▶ _Work item_: Copy out each line from the start of the material below until the line with "## Step 1: The cell of the first run", that line included.

BEGIN Dataset excerpts

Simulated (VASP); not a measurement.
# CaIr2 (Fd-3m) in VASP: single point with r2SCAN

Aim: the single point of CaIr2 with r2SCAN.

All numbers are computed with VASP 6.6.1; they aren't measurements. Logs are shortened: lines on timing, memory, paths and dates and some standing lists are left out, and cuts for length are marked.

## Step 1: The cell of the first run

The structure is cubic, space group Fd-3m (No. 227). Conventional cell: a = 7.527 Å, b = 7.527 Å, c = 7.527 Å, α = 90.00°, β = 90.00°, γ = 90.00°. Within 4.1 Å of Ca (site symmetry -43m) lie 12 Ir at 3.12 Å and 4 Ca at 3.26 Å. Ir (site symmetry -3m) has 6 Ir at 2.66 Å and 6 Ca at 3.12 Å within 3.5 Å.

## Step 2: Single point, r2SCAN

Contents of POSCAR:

END Dataset excerpts

▶ _Result_:
Simulated (VASP); not a measurement.
# CaIr2 (Fd-3m) in VASP: single point with r2SCAN

Aim: the single point of CaIr2 with r2SCAN.

All numbers are computed with VASP 6.6.1; they aren't measurements. Logs are shortened: lines on timing, memory, paths and dates and some standing lists are left out, and cuts for length are marked.

## Step 1: The cell of the first run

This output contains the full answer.